==== Input data ====
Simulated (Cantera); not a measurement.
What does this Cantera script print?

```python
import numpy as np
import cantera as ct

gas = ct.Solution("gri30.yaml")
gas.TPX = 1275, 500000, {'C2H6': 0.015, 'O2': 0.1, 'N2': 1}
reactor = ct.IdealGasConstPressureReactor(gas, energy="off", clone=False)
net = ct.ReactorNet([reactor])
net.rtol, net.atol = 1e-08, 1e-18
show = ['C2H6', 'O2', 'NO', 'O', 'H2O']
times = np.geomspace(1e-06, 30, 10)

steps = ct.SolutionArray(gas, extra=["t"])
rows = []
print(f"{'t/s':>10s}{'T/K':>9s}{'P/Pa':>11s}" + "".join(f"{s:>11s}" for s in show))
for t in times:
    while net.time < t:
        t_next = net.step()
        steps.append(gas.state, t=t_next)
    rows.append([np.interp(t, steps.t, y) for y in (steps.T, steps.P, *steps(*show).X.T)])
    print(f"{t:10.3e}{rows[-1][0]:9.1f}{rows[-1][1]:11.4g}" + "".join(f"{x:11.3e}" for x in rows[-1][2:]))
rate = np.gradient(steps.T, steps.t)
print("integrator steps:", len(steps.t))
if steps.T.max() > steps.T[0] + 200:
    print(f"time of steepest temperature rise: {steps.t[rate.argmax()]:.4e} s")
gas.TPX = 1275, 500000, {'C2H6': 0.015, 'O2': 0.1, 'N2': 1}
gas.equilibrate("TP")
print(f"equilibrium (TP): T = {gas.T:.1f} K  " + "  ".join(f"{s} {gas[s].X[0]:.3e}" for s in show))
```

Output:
====

Work item: The records above should be set down again word for word.

Written reply:
Simulated (Cantera); not a measurement.
What does this Cantera script print?

```python
import numpy as np
import cantera as ct

gas = ct.Solution("gri30.yaml")
gas.TPX = 1275, 500000, {'C2H6': 0.015, 'O2': 0.1, 'N2': 1}
reactor = ct.IdealGasConstPressureReactor(gas, energy="off", clone=False)
net = ct.ReactorNet([reactor])
net.rtol, net.atol = 1e-08, 1e-18
show = ['C2H6', 'O2', 'NO', 'O', 'H2O']
times = np.geomspace(1e-06, 30, 10)

steps = ct.SolutionArray(gas, extra=["t"])
rows = []
print(f"{'t/s':>10s}{'T/K':>9s}{'P/Pa':>11s}" + "".join(f"{s:>11s}" for s in show))
for t in times:
    while net.time < t:
        t_next = net.step()
        steps.append(gas.state, t=t_next)
    rows.append([np.interp(t, steps.t, y) for y in (steps.T, steps.P, *steps(*show).X.T)])
    print(f"{t:10.3e}{rows[-1][0]:9.1f}{rows[-1][1]:11.4g}" + "".join(f"{x:11.3e}" for x in rows[-1][2:]))
rate = np.gradient(steps.T, steps.t)
print("integrator steps:", len(steps.t))
if steps.T.max() > steps.T[0] + 200:
    print(f"time of steepest temperature rise: {steps.t[rate.argmax()]:.4e} s")
gas.TPX = 1275, 500000, {'C2H6': 0.015, 'O2': 0.1, 'N2': 1}
gas.equilibrate("TP")
print(f"equilibrium (TP): T = {gas.T:.1f} K  " + "  ".join(f"{s} {gas[s].X[0]:.3e}" for s in show))
```

Output:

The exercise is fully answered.